Work task —
Please copy, exactly as they appear below, the lines from the one containing "Ansatz PAW |" through the one containing "ferromagnetic start |".

☆ ☆ ☆ ☆ ☆

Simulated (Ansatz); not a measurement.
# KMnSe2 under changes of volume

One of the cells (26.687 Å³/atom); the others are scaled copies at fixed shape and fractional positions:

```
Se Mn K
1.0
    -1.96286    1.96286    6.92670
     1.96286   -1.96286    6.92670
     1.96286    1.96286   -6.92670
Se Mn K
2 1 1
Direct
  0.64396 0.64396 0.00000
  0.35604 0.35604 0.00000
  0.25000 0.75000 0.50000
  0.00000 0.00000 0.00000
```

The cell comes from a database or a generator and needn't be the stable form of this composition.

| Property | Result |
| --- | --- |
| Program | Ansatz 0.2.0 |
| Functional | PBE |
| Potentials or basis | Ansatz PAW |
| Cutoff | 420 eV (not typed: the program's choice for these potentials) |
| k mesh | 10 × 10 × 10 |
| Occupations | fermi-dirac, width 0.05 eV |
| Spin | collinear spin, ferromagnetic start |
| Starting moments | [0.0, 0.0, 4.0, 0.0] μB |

☆ ☆ ☆ ☆ ☆

Answer section —
| Potentials or basis | Ansatz PAW |
| Cutoff | 420 eV (not typed: the program's choice for these potentials) |
| k mesh | 10 × 10 × 10 |
| Occupations | fermi-dirac, width 0.05 eV |
| Spin | collinear spin, ferromagnetic start |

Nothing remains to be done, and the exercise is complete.